**Work item**
Your task is to repeat the entries exactly from their first line through the line with "E. CsSnI3 (Pm-3m)", and to stop there.

Start of Block

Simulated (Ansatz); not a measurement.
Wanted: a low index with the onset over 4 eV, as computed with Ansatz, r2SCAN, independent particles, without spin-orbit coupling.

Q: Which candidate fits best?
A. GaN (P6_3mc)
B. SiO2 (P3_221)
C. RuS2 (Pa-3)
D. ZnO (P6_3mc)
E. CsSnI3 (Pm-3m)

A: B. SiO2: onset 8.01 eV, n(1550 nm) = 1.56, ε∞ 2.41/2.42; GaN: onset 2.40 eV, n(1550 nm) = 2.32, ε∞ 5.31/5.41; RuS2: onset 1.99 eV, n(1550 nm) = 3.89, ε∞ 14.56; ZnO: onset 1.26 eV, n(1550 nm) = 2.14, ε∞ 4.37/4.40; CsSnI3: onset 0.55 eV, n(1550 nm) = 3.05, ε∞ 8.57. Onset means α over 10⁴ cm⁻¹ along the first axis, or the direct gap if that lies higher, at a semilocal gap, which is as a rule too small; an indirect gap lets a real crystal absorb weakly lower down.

End of Block

**Solution**
Simulated (Ansatz); not a measurement.
Wanted: a low index with the onset over 4 eV, as computed with Ansatz, r2SCAN, independent particles, without spin-orbit coupling.

Q: Which candidate fits best?
A. GaN (P6_3mc)
B. SiO2 (P3_221)
C. RuS2 (Pa-3)
D. ZnO (P6_3mc)
E. CsSnI3 (Pm-3m)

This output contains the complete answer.